/---

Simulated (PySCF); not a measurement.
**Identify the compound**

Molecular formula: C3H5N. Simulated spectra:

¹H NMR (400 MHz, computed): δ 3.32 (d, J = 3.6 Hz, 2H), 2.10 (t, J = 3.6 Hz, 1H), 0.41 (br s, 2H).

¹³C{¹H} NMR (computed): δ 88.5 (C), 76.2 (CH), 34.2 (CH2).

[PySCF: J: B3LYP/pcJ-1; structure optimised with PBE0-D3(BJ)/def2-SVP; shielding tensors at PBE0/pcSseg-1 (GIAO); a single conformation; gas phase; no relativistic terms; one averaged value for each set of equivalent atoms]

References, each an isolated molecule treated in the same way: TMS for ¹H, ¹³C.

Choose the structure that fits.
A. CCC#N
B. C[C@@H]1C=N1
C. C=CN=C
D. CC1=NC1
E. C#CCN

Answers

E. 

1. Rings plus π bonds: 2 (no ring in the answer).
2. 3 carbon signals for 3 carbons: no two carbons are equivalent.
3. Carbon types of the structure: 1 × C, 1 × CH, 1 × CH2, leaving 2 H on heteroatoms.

\---

• [Required action]
Return, unchanged, the run of lines above that opens with the line containing "Molecular formula: C3H5N." and closes with the line containing "2. 3 carbon". Include both.

• [Written answer]
Molecular formula: C3H5N. Simulated spectra:

¹H NMR (400 MHz, computed): δ 3.32 (d, J = 3.6 Hz, 2H), 2.10 (t, J = 3.6 Hz, 1H), 0.41 (br s, 2H).

¹³C{¹H} NMR (computed): δ 88.5 (C), 76.2 (CH), 34.2 (CH2).

[PySCF: J: B3LYP/pcJ-1; structure optimised with PBE0-D3(BJ)/def2-SVP; shielding tensors at PBE0/pcSseg-1 (GIAO); a single conformation; gas phase; no relativistic terms; one averaged value for each set of equivalent atoms]

References, each an isolated molecule treated in the same way: TMS for ¹H, ¹³C.

Choose the structure that fits.
A. CCC#N
B. C[C@@H]1C=N1
C. C=CN=C
D. CC1=NC1
E. C#CCN

Answers

E. 

1. Rings plus π bonds: 2 (no ring in the answer).
2. 3 carbon signals for 3 carbons: no two carbons are equivalent.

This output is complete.